WORK INSTRUCTION ▸ Restate the data that follows exactly as it stands, beginning with the first line and ending with the line that contains "### A Na chain".

GIVEN INFORMATION ▸
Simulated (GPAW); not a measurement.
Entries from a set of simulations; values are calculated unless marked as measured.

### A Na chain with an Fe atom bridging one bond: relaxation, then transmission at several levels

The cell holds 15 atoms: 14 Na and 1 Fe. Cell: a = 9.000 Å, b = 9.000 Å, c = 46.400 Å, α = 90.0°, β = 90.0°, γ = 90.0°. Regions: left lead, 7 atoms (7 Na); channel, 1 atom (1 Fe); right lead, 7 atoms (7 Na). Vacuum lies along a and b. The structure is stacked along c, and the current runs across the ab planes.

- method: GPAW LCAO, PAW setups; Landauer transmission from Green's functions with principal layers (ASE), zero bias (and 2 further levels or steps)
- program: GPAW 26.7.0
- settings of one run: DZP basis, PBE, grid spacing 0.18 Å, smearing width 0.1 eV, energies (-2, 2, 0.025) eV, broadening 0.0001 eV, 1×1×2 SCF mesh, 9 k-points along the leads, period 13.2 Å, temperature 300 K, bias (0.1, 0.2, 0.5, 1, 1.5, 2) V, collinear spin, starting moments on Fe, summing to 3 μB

WRITTEN ANSWER ▸
Simulated (GPAW); not a measurement.
Entries from a set of simulations; values are calculated unless marked as measured.

### A Na chain with an Fe atom bridging one bond: relaxation, then transmission at several levels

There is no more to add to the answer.